___ Data extracts
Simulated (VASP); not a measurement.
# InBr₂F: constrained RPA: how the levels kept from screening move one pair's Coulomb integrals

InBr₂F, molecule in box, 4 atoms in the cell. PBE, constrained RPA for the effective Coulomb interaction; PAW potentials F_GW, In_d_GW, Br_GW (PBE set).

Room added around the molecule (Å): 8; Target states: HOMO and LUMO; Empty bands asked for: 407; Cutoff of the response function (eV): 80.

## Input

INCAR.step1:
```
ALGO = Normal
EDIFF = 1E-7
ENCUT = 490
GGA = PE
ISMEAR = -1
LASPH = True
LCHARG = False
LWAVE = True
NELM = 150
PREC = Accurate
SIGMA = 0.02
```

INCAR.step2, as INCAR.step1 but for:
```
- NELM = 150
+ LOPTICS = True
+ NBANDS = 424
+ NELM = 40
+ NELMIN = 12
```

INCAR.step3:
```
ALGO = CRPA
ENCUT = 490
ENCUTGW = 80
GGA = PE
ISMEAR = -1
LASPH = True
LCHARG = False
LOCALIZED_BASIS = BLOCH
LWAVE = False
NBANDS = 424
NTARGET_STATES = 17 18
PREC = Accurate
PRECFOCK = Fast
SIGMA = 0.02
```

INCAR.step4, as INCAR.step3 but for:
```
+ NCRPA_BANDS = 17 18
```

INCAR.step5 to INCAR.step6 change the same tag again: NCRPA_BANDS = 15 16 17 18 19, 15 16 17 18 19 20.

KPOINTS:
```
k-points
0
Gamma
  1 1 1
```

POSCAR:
______

Assignment => All that belongs in the answer is the lines from the start of the entries above through the line containing "InBr₂F, molecule in", each given exactly.

Response area =>
Simulated (VASP); not a measurement.
# InBr₂F: constrained RPA: how the levels kept from screening move one pair's Coulomb integrals

InBr₂F, molecule in box, 4 atoms in the cell. PBE, constrained RPA for the effective Coulomb interaction; PAW potentials F_GW, In_d_GW, Br_GW (PBE set).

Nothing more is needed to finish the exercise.